◆ **Work task**
In the listing below, repeat exactly every line from the first through the line containing "What the run", with nothing else.

+ + + + +
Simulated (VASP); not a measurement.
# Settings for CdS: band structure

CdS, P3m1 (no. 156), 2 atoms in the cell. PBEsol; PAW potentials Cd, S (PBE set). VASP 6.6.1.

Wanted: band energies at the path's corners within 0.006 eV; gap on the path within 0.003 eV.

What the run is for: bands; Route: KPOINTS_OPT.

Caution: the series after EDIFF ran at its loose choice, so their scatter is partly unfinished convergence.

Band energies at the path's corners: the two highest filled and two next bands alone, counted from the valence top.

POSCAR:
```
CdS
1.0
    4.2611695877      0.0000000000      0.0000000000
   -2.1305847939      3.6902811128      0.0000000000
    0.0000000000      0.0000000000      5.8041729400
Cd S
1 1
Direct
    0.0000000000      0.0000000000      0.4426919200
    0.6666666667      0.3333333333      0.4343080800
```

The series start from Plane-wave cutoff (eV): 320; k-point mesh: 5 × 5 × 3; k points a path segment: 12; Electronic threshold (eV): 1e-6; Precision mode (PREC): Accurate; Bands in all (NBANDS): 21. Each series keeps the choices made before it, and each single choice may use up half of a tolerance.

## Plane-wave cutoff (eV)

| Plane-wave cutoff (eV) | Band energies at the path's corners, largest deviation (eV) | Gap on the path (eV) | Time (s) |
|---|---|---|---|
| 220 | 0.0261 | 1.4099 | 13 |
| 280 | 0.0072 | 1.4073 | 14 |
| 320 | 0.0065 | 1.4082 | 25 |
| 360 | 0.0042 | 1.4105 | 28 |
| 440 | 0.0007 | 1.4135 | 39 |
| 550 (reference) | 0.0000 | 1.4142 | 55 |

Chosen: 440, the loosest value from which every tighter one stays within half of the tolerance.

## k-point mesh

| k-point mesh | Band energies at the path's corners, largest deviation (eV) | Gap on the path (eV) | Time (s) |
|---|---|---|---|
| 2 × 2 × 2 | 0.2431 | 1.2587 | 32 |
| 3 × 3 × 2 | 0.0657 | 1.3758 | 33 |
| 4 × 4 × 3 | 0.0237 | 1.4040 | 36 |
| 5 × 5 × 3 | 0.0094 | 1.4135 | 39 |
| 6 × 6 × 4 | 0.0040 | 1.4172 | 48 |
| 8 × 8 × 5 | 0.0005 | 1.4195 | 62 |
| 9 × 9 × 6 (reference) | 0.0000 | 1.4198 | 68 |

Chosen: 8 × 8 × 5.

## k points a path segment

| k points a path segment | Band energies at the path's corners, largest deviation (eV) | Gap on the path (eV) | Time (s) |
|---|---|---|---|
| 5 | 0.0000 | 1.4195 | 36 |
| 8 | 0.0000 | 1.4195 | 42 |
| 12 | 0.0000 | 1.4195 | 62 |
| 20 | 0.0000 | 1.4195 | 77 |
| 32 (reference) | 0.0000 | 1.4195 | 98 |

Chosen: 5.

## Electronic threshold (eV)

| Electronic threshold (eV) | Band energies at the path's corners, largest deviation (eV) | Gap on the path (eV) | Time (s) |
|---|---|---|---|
+ + + + +

◆ **Result**
Simulated (VASP); not a measurement.
# Settings for CdS: band structure

CdS, P3m1 (no. 156), 2 atoms in the cell. PBEsol; PAW potentials Cd, S (PBE set). VASP 6.6.1.

Wanted: band energies at the path's corners within 0.006 eV; gap on the path within 0.003 eV.

What the run is for: bands; Route: KPOINTS_OPT.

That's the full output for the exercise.